*Dataset*
Content starts
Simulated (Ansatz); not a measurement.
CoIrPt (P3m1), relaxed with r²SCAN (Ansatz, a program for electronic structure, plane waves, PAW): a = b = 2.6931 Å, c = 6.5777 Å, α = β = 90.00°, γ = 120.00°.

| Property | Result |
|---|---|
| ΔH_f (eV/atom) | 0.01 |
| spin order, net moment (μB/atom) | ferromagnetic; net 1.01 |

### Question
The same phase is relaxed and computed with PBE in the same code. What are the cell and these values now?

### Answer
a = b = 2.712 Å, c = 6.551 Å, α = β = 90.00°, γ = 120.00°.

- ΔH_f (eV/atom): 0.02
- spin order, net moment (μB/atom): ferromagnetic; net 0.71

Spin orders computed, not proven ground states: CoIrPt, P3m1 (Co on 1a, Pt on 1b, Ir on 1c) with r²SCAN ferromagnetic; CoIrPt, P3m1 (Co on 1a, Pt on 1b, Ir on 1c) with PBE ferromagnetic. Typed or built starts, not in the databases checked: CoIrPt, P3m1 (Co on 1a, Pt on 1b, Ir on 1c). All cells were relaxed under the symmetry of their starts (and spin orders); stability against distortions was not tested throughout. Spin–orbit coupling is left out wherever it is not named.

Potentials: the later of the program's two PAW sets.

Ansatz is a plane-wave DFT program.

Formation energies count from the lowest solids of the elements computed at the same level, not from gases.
Content ends

*Work order*
Starting with the line that holds "a = b = 2.712" and ending with the line that holds "Ansatz is a plane-wave DFT program.", retype every line in the data above exactly, and nothing else.

*Answer section*
a = b = 2.712 Å, c = 6.551 Å, α = β = 90.00°, γ = 120.00°.

- ΔH_f (eV/atom): 0.02
- spin order, net moment (μB/atom): ferromagnetic; net 0.71

Spin orders computed, not proven ground states: CoIrPt, P3m1 (Co on 1a, Pt on 1b, Ir on 1c) with r²SCAN ferromagnetic; CoIrPt, P3m1 (Co on 1a, Pt on 1b, Ir on 1c) with PBE ferromagnetic. Typed or built starts, not in the databases checked: CoIrPt, P3m1 (Co on 1a, Pt on 1b, Ir on 1c). All cells were relaxed under the symmetry of their starts (and spin orders); stability against distortions was not tested throughout. Spin–orbit coupling is left out wherever it is not named.

Potentials: the later of the program's two PAW sets.

Ansatz is a plane-wave DFT program.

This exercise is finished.